### Work instruction:
The data below holds the lines to copy: everything from the line containing "# ScAs5: one" to the line containing "### 3 Coarse relaxation", both ends included, set down exactly.

★ ★ ★ ★ ★ ★ ★

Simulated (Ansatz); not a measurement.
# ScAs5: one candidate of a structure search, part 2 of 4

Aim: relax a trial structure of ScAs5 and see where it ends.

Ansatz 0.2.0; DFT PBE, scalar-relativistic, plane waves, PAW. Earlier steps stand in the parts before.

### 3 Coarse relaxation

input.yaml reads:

★ ★ ★ ★ ★ ★ ★

### Written reply:
# ScAs5: one candidate of a structure search, part 2 of 4

Aim: relax a trial structure of ScAs5 and see where it ends.

Ansatz 0.2.0; DFT PBE, scalar-relativistic, plane waves, PAW. Earlier steps stand in the parts before.

### 3 Coarse relaxation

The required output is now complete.